» Extracted material:
= Beginning of Section =

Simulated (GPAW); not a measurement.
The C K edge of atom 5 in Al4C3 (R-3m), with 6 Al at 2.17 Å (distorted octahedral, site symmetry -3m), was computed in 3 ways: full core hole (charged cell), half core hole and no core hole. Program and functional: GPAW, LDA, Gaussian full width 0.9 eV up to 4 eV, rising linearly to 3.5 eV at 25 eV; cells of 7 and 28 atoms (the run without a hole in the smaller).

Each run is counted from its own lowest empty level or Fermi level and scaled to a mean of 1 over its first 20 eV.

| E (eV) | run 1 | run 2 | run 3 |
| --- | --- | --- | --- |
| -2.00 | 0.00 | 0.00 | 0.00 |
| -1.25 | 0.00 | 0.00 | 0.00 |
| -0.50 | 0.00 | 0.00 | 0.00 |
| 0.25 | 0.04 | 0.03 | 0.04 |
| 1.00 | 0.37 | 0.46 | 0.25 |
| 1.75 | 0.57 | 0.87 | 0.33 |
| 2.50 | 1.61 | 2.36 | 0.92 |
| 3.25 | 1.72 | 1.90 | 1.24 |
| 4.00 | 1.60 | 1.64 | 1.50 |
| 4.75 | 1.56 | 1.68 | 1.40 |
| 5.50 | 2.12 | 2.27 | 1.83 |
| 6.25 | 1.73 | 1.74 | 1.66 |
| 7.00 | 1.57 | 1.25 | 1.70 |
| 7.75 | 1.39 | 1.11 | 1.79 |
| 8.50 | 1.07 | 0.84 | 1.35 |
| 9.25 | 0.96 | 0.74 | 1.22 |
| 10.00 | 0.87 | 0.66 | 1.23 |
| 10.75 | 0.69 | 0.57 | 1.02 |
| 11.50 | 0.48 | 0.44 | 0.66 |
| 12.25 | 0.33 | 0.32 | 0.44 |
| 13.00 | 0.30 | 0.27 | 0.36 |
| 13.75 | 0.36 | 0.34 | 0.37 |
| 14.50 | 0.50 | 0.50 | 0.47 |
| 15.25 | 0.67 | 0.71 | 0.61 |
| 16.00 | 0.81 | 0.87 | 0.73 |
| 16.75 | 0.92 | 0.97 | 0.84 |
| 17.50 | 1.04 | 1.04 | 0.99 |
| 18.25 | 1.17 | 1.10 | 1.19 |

= End of Section =

» Assignment:
Begin with the first line of the records and finish with the line containing "1.04 | 0.99 |". Reproduce those lines exactly, both ends included, and nothing else.

» Worked solution:
Simulated (GPAW); not a measurement.
The C K edge of atom 5 in Al4C3 (R-3m), with 6 Al at 2.17 Å (distorted octahedral, site symmetry -3m), was computed in 3 ways: full core hole (charged cell), half core hole and no core hole. Program and functional: GPAW, LDA, Gaussian full width 0.9 eV up to 4 eV, rising linearly to 3.5 eV at 25 eV; cells of 7 and 28 atoms (the run without a hole in the smaller).

Each run is counted from its own lowest empty level or Fermi level and scaled to a mean of 1 over its first 20 eV.

| E (eV) | run 1 | run 2 | run 3 |
| --- | --- | --- | --- |
| -2.00 | 0.00 | 0.00 | 0.00 |
| -1.25 | 0.00 | 0.00 | 0.00 |
| -0.50 | 0.00 | 0.00 | 0.00 |
| 0.25 | 0.04 | 0.03 | 0.04 |
| 1.00 | 0.37 | 0.46 | 0.25 |
| 1.75 | 0.57 | 0.87 | 0.33 |
| 2.50 | 1.61 | 2.36 | 0.92 |
| 3.25 | 1.72 | 1.90 | 1.24 |
| 4.00 | 1.60 | 1.64 | 1.50 |
| 4.75 | 1.56 | 1.68 | 1.40 |
| 5.50 | 2.12 | 2.27 | 1.83 |
| 6.25 | 1.73 | 1.74 | 1.66 |
| 7.00 | 1.57 | 1.25 | 1.70 |
| 7.75 | 1.39 | 1.11 | 1.79 |
| 8.50 | 1.07 | 0.84 | 1.35 |
| 9.25 | 0.96 | 0.74 | 1.22 |
| 10.00 | 0.87 | 0.66 | 1.23 |
| 10.75 | 0.69 | 0.57 | 1.02 |
| 11.50 | 0.48 | 0.44 | 0.66 |
| 12.25 | 0.33 | 0.32 | 0.44 |
| 13.00 | 0.30 | 0.27 | 0.36 |
| 13.75 | 0.36 | 0.34 | 0.37 |
| 14.50 | 0.50 | 0.50 | 0.47 |
| 15.25 | 0.67 | 0.71 | 0.61 |
| 16.00 | 0.81 | 0.87 | 0.73 |
| 16.75 | 0.92 | 0.97 | 0.84 |
| 17.50 | 1.04 | 1.04 | 0.99 |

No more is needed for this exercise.